-------- Data excerpts

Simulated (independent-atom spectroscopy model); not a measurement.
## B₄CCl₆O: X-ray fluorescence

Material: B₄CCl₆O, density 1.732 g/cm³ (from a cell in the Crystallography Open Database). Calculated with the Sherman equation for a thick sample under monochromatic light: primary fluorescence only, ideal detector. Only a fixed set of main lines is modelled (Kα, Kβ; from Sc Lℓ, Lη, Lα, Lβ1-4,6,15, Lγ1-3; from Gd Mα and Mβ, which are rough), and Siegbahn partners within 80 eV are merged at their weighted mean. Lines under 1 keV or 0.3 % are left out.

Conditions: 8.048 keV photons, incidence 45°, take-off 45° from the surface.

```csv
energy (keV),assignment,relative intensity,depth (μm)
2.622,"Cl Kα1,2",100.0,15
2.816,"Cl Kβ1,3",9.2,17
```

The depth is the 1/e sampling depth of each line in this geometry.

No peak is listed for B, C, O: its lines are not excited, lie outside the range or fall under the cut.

----------------

▸ **Assigned task**
Copy nothing beyond the line containing "The depth is". Transcribe exactly from the first line of the entries down to that line, inclusive.

▸ **Answer section**
Simulated (independent-atom spectroscopy model); not a measurement.
## B₄CCl₆O: X-ray fluorescence

Material: B₄CCl₆O, density 1.732 g/cm³ (from a cell in the Crystallography Open Database). Calculated with the Sherman equation for a thick sample under monochromatic light: primary fluorescence only, ideal detector. Only a fixed set of main lines is modelled (Kα, Kβ; from Sc Lℓ, Lη, Lα, Lβ1-4,6,15, Lγ1-3; from Gd Mα and Mβ, which are rough), and Siegbahn partners within 80 eV are merged at their weighted mean. Lines under 1 keV or 0.3 % are left out.

Conditions: 8.048 keV photons, incidence 45°, take-off 45° from the surface.

```csv
energy (keV),assignment,relative intensity,depth (μm)
2.622,"Cl Kα1,2",100.0,15
2.816,"Cl Kβ1,3",9.2,17
```

The depth is the 1/e sampling depth of each line in this geometry.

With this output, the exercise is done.